→ Assignment
Print out the entire listing verbatim.

**********

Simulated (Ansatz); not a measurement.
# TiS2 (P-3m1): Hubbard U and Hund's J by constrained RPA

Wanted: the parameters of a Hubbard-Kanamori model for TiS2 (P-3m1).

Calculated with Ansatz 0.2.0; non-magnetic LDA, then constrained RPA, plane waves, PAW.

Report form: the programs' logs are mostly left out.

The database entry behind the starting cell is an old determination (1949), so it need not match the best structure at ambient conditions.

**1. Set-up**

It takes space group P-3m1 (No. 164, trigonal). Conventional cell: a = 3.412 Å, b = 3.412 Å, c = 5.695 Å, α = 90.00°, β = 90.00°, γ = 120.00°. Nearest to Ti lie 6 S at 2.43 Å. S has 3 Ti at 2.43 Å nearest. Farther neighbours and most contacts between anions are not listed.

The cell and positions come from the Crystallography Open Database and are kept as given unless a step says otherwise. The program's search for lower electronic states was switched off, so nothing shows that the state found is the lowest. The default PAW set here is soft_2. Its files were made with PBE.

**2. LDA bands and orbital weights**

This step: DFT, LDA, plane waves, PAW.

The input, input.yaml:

**********

→ Exercise result
Simulated (Ansatz); not a measurement.
# TiS2 (P-3m1): Hubbard U and Hund's J by constrained RPA

Wanted: the parameters of a Hubbard-Kanamori model for TiS2 (P-3m1).

Calculated with Ansatz 0.2.0; non-magnetic LDA, then constrained RPA, plane waves, PAW.

Report form: the programs' logs are mostly left out.

The database entry behind the starting cell is an old determination (1949), so it need not match the best structure at ambient conditions.

**1. Set-up**

It takes space group P-3m1 (No. 164, trigonal). Conventional cell: a = 3.412 Å, b = 3.412 Å, c = 5.695 Å, α = 90.00°, β = 90.00°, γ = 120.00°. Nearest to Ti lie 6 S at 2.43 Å. S has 3 Ti at 2.43 Å nearest. Farther neighbours and most contacts between anions are not listed.

The cell and positions come from the Crystallography Open Database and are kept as given unless a step says otherwise. The program's search for lower electronic states was switched off, so nothing shows that the state found is the lowest. The default PAW set here is soft_2. Its files were made with PBE.

**2. LDA bands and orbital weights**

This step: DFT, LDA, plane waves, PAW.

The input, input.yaml:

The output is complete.